> _Data for analysis_
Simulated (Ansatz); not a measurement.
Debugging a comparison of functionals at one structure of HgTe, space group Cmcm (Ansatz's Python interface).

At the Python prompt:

> _Exercise_
Retype every line up to and including the one that contains "Debugging a comparison", beginning at the first line of the records, with no edits.

> _Task solution_
Simulated (Ansatz); not a measurement.
Debugging a comparison of functionals at one structure of HgTe, space group Cmcm (Ansatz's Python interface).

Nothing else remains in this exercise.